▸ **Action item**
The entries below are to be copied exactly, with nothing left out.

▸ **Provided material**
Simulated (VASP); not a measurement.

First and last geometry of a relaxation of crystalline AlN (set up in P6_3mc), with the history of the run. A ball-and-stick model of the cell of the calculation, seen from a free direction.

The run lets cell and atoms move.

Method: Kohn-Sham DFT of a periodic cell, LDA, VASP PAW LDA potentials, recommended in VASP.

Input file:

▸ **Exercise response**
Simulated (VASP); not a measurement.

First and last geometry of a relaxation of crystalline AlN (set up in P6_3mc), with the history of the run. A ball-and-stick model of the cell of the calculation, seen from a free direction.

The run lets cell and atoms move.

Method: Kohn-Sham DFT of a periodic cell, LDA, VASP PAW LDA potentials, recommended in VASP.

Input file:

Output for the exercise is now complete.